******************************

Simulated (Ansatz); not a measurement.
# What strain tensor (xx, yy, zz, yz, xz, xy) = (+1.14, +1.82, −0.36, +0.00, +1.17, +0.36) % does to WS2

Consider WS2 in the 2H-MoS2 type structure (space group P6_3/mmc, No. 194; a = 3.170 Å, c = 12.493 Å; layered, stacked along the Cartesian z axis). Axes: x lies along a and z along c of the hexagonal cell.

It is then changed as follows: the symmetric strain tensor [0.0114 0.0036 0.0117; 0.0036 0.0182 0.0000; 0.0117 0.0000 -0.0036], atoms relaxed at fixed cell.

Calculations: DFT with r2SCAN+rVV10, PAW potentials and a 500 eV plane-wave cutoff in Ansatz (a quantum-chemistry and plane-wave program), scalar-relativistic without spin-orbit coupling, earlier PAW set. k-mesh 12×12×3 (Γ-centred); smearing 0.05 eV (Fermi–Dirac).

******************************

# [REQUIREMENT]
What you should produce is an exact restatement of all the material.

# [RESPONSE BOX]
Simulated (Ansatz); not a measurement.
# What strain tensor (xx, yy, zz, yz, xz, xy) = (+1.14, +1.82, −0.36, +0.00, +1.17, +0.36) % does to WS2

Consider WS2 in the 2H-MoS2 type structure (space group P6_3/mmc, No. 194; a = 3.170 Å, c = 12.493 Å; layered, stacked along the Cartesian z axis). Axes: x lies along a and z along c of the hexagonal cell.

It is then changed as follows: the symmetric strain tensor [0.0114 0.0036 0.0117; 0.0036 0.0182 0.0000; 0.0117 0.0000 -0.0036], atoms relaxed at fixed cell.

Calculations: DFT with r2SCAN+rVV10, PAW potentials and a 500 eV plane-wave cutoff in Ansatz (a quantum-chemistry and plane-wave program), scalar-relativistic without spin-orbit coupling, earlier PAW set. k-mesh 12×12×3 (Γ-centred); smearing 0.05 eV (Fermi–Dirac).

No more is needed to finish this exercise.